Brief: All entries below are to be duplicated verbatim.

Entries provided:
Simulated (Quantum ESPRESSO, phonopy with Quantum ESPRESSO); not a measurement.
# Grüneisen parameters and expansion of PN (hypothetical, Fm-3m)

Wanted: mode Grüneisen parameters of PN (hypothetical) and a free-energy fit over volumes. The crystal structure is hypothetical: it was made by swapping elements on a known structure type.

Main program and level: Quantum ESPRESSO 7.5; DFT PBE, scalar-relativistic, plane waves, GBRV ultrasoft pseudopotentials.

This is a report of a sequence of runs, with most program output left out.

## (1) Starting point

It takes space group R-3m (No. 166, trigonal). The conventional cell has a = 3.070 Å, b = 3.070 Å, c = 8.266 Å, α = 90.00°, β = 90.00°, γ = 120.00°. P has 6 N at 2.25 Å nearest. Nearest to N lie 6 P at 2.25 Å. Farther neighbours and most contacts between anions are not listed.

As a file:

Task solution:
Simulated (Quantum ESPRESSO, phonopy with Quantum ESPRESSO); not a measurement.
# Grüneisen parameters and expansion of PN (hypothetical, Fm-3m)

Wanted: mode Grüneisen parameters of PN (hypothetical) and a free-energy fit over volumes. The crystal structure is hypothetical: it was made by swapping elements on a known structure type.

Main program and level: Quantum ESPRESSO 7.5; DFT PBE, scalar-relativistic, plane waves, GBRV ultrasoft pseudopotentials.

This is a report of a sequence of runs, with most program output left out.

## (1) Starting point

It takes space group R-3m (No. 166, trigonal). The conventional cell has a = 3.070 Å, b = 3.070 Å, c = 8.266 Å, α = 90.00°, β = 90.00°, γ = 120.00°. P has 6 N at 2.25 Å nearest. Nearest to N lie 6 P at 2.25 Å. Farther neighbours and most contacts between anions are not listed.

As a file:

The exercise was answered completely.